[RECORD EXCERPTS]
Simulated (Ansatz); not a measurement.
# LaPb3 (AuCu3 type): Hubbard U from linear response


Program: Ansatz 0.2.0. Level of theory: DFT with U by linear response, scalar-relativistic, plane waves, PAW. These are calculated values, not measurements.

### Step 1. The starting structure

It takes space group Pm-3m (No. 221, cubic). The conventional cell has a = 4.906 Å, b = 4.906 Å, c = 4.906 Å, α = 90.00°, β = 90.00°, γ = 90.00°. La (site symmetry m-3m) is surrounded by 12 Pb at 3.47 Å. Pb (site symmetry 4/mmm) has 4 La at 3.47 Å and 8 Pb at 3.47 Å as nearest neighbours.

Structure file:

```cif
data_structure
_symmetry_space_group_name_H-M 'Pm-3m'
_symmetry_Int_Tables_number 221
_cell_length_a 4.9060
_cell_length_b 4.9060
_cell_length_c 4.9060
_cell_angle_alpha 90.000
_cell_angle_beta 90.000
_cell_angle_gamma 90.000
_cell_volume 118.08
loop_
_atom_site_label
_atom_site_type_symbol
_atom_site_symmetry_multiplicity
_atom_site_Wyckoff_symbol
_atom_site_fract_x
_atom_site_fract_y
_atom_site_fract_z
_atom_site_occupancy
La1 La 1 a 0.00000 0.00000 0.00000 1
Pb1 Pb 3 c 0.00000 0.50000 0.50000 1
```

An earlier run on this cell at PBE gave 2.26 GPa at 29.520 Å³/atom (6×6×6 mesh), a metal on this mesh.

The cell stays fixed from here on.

[WORK REQUEST] Take the records above and return, word for word, only the lines that fall from the line with "# LaPb3 (AuCu3" to the line with "An earlier run", both of them included.

[WORKED SOLUTION]
# LaPb3 (AuCu3 type): Hubbard U from linear response


Program: Ansatz 0.2.0. Level of theory: DFT with U by linear response, scalar-relativistic, plane waves, PAW. These are calculated values, not measurements.

### Step 1. The starting structure

It takes space group Pm-3m (No. 221, cubic). The conventional cell has a = 4.906 Å, b = 4.906 Å, c = 4.906 Å, α = 90.00°, β = 90.00°, γ = 90.00°. La (site symmetry m-3m) is surrounded by 12 Pb at 3.47 Å. Pb (site symmetry 4/mmm) has 4 La at 3.47 Å and 8 Pb at 3.47 Å as nearest neighbours.

Structure file:

```cif
data_structure
_symmetry_space_group_name_H-M 'Pm-3m'
_symmetry_Int_Tables_number 221
_cell_length_a 4.9060
_cell_length_b 4.9060
_cell_length_c 4.9060
_cell_angle_alpha 90.000
_cell_angle_beta 90.000
_cell_angle_gamma 90.000
_cell_volume 118.08
loop_
_atom_site_label
_atom_site_type_symbol
_atom_site_symmetry_multiplicity
_atom_site_Wyckoff_symbol
_atom_site_fract_x
_atom_site_fract_y
_atom_site_fract_z
_atom_site_occupancy
La1 La 1 a 0.00000 0.00000 0.00000 1
Pb1 Pb 3 c 0.00000 0.50000 0.50000 1
```

An earlier run on this cell at PBE gave 2.26 GPa at 29.520 Å³/atom (6×6×6 mesh), a metal on this mesh.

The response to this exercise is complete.